■ **Provided information**
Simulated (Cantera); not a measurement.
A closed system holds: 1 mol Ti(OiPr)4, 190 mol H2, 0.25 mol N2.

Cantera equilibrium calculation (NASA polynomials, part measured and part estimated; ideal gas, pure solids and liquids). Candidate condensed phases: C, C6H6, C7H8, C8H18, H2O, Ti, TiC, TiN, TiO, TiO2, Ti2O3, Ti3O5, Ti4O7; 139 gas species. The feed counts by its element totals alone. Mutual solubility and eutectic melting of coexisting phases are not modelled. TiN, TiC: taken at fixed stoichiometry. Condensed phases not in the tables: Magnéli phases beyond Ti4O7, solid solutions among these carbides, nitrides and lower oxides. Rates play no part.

■ **Assigned task**
Output the data above in full and exactly.

■ **Task solution**
Simulated (Cantera); not a measurement.
A closed system holds: 1 mol Ti(OiPr)4, 190 mol H2, 0.25 mol N2.

Cantera equilibrium calculation (NASA polynomials, part measured and part estimated; ideal gas, pure solids and liquids). Candidate condensed phases: C, C6H6, C7H8, C8H18, H2O, Ti, TiC, TiN, TiO, TiO2, Ti2O3, Ti3O5, Ti4O7; 139 gas species. The feed counts by its element totals alone. Mutual solubility and eutectic melting of coexisting phases are not modelled. TiN, TiC: taken at fixed stoichiometry. Condensed phases not in the tables: Magnéli phases beyond Ti4O7, solid solutions among these carbides, nitrides and lower oxides. Rates play no part.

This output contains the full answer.